::::::
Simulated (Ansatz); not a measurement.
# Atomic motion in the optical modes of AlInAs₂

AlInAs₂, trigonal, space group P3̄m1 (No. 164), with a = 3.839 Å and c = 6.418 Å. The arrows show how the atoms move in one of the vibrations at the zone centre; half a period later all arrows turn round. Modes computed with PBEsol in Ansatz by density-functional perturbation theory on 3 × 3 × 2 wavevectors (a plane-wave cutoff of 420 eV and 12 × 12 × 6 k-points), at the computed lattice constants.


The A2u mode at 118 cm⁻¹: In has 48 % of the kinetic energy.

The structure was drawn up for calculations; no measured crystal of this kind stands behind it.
::::::

Find "AlInAs₂, trigonal, space" in the entries above and copy that whole line exactly, then each line after it through the line that contains "The A2u mode".

RESULT:
AlInAs₂, trigonal, space group P3̄m1 (No. 164), with a = 3.839 Å and c = 6.418 Å. The arrows show how the atoms move in one of the vibrations at the zone centre; half a period later all arrows turn round. Modes computed with PBEsol in Ansatz by density-functional perturbation theory on 3 × 3 × 2 wavevectors (a plane-wave cutoff of 420 eV and 12 × 12 × 6 k-points), at the computed lattice constants.


The A2u mode at 118 cm⁻¹: In has 48 % of the kinetic energy.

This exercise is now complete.